* **Requirement**: Everything from the first line of the records to the line containing "All runs end", inclusive, is to be extracted exactly, and nothing more.

··· Data shown

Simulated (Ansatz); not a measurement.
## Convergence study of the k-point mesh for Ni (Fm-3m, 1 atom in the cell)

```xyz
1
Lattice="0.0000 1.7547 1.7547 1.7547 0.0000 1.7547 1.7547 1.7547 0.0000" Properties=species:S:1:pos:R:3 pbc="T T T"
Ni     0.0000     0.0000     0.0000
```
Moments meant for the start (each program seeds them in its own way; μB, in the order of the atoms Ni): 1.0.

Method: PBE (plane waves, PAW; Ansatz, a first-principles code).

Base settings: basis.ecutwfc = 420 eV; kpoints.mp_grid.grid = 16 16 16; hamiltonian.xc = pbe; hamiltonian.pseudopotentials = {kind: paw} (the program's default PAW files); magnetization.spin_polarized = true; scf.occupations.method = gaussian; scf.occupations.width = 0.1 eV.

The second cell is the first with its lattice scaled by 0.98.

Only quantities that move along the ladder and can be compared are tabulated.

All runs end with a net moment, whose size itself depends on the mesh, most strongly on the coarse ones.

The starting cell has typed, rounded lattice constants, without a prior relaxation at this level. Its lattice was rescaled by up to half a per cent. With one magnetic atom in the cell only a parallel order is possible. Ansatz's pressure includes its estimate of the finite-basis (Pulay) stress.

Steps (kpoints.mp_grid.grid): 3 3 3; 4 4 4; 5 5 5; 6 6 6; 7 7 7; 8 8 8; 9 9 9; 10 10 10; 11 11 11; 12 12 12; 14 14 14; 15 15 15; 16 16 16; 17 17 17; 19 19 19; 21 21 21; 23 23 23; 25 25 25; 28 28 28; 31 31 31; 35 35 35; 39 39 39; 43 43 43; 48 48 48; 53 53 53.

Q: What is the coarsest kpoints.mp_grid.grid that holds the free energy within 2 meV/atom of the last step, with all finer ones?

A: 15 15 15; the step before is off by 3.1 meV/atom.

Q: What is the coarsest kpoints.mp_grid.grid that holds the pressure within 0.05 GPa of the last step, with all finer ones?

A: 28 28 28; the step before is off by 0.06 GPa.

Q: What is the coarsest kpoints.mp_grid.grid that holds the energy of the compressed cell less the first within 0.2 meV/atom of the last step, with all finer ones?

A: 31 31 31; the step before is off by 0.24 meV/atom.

······

* **Written solution**:
Simulated (Ansatz); not a measurement.
## Convergence study of the k-point mesh for Ni (Fm-3m, 1 atom in the cell)

```xyz
1
Lattice="0.0000 1.7547 1.7547 1.7547 0.0000 1.7547 1.7547 1.7547 0.0000" Properties=species:S:1:pos:R:3 pbc="T T T"
Ni     0.0000     0.0000     0.0000
```
Moments meant for the start (each program seeds them in its own way; μB, in the order of the atoms Ni): 1.0.

Method: PBE (plane waves, PAW; Ansatz, a first-principles code).

Base settings: basis.ecutwfc = 420 eV; kpoints.mp_grid.grid = 16 16 16; hamiltonian.xc = pbe; hamiltonian.pseudopotentials = {kind: paw} (the program's default PAW files); magnetization.spin_polarized = true; scf.occupations.method = gaussian; scf.occupations.width = 0.1 eV.

The second cell is the first with its lattice scaled by 0.98.

Only quantities that move along the ladder and can be compared are tabulated.

All runs end with a net moment, whose size itself depends on the mesh, most strongly on the coarse ones.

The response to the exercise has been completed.